- _EXERCISE_
Reproduce the lines of the listing exactly, beginning at the top, until the line with "The cell holds" has been reproduced too.

::: GIVEN INFORMATION

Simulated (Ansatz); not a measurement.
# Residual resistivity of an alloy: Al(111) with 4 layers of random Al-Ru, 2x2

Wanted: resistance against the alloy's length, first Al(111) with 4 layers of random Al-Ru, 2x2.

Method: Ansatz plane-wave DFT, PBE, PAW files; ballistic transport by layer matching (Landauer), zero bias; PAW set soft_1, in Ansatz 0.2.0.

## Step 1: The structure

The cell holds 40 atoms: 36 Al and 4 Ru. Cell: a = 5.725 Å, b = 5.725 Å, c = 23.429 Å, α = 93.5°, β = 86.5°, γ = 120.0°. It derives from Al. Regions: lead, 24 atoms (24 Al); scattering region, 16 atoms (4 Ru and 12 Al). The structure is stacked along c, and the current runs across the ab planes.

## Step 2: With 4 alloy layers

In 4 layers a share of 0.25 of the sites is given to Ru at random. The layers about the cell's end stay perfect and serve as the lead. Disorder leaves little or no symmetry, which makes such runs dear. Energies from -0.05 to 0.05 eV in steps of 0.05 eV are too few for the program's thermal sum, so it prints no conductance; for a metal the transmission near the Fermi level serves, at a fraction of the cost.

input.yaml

::::::

- _EXERCISE SOLUTION_
Simulated (Ansatz); not a measurement.
# Residual resistivity of an alloy: Al(111) with 4 layers of random Al-Ru, 2x2

Wanted: resistance against the alloy's length, first Al(111) with 4 layers of random Al-Ru, 2x2.

Method: Ansatz plane-wave DFT, PBE, PAW files; ballistic transport by layer matching (Landauer), zero bias; PAW set soft_1, in Ansatz 0.2.0.

## Step 1: The structure

The cell holds 40 atoms: 36 Al and 4 Ru. Cell: a = 5.725 Å, b = 5.725 Å, c = 23.429 Å, α = 93.5°, β = 86.5°, γ = 120.0°. It derives from Al. Regions: lead, 24 atoms (24 Al); scattering region, 16 atoms (4 Ru and 12 Al). The structure is stacked along c, and the current runs across the ab planes.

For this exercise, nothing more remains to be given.